** WORK ORDER **
Without leaving out a single line, copy the records exactly.

** DATA EXTRACT **
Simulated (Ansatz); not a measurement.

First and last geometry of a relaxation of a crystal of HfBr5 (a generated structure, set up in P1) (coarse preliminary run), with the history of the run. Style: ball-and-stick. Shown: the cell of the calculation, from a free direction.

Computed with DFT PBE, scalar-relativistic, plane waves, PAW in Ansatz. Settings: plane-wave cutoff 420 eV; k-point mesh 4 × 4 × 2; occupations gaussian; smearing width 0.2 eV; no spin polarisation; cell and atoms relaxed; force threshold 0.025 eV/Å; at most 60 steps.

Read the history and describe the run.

** WRITTEN RESPONSE **
Simulated (Ansatz); not a measurement.

First and last geometry of a relaxation of a crystal of HfBr5 (a generated structure, set up in P1) (coarse preliminary run), with the history of the run. Style: ball-and-stick. Shown: the cell of the calculation, from a free direction.

Computed with DFT PBE, scalar-relativistic, plane waves, PAW in Ansatz. Settings: plane-wave cutoff 420 eV; k-point mesh 4 × 4 × 2; occupations gaussian; smearing width 0.2 eV; no spin polarisation; cell and atoms relaxed; force threshold 0.025 eV/Å; at most 60 steps.

Read the history and describe the run.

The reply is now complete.